DATASET RECORDS:
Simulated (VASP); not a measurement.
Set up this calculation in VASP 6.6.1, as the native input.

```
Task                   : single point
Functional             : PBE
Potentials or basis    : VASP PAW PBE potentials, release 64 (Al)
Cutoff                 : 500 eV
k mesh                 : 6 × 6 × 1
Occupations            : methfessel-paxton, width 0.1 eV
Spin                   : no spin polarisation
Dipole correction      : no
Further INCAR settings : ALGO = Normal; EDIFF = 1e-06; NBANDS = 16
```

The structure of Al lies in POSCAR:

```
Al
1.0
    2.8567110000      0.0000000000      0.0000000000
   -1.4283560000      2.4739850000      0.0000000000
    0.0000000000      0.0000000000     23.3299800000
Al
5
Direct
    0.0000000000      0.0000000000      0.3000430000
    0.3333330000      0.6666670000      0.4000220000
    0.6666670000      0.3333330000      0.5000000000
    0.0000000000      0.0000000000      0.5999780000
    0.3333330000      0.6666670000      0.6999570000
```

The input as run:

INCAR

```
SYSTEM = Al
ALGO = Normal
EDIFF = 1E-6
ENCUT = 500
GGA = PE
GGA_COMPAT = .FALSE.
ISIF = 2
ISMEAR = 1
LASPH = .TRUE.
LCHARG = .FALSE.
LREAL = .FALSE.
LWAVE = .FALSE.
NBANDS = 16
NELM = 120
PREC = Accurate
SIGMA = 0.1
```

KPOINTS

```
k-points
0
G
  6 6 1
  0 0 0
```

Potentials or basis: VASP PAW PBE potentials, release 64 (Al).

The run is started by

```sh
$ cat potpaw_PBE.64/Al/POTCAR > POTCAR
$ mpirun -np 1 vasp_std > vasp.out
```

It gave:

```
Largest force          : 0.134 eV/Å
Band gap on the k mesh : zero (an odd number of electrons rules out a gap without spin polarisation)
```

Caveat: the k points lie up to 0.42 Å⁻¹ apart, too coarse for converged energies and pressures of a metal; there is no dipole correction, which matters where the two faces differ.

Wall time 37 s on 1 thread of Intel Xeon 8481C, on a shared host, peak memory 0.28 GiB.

ACTION ITEM:
Repeat, exactly and only, the lines from the beginning of the material through the line that contains "Caveat: the k".

YOUR RESPONSE:
Simulated (VASP); not a measurement.
Set up this calculation in VASP 6.6.1, as the native input.

```
Task                   : single point
Functional             : PBE
Potentials or basis    : VASP PAW PBE potentials, release 64 (Al)
Cutoff                 : 500 eV
k mesh                 : 6 × 6 × 1
Occupations            : methfessel-paxton, width 0.1 eV
Spin                   : no spin polarisation
Dipole correction      : no
Further INCAR settings : ALGO = Normal; EDIFF = 1e-06; NBANDS = 16
```

The structure of Al lies in POSCAR:

```
Al
1.0
    2.8567110000      0.0000000000      0.0000000000
   -1.4283560000      2.4739850000      0.0000000000
    0.0000000000      0.0000000000     23.3299800000
Al
5
Direct
    0.0000000000      0.0000000000      0.3000430000
    0.3333330000      0.6666670000      0.4000220000
    0.6666670000      0.3333330000      0.5000000000
    0.0000000000      0.0000000000      0.5999780000
    0.3333330000      0.6666670000      0.6999570000
```

The input as run:

INCAR

```
SYSTEM = Al
ALGO = Normal
EDIFF = 1E-6
ENCUT = 500
GGA = PE
GGA_COMPAT = .FALSE.
ISIF = 2
ISMEAR = 1
LASPH = .TRUE.
LCHARG = .FALSE.
LREAL = .FALSE.
LWAVE = .FALSE.
NBANDS = 16
NELM = 120
PREC = Accurate
SIGMA = 0.1
```

KPOINTS

```
k-points
0
G
  6 6 1
  0 0 0
```

Potentials or basis: VASP PAW PBE potentials, release 64 (Al).

The run is started by

```sh
$ cat potpaw_PBE.64/Al/POTCAR > POTCAR
$ mpirun -np 1 vasp_std > vasp.out
```

It gave:

```
Largest force          : 0.134 eV/Å
Band gap on the k mesh : zero (an odd number of electrons rules out a gap without spin polarisation)
```

Caveat: the k points lie up to 0.42 Å⁻¹ apart, too coarse for converged energies and pressures of a metal; there is no dipole correction, which matters where the two faces differ.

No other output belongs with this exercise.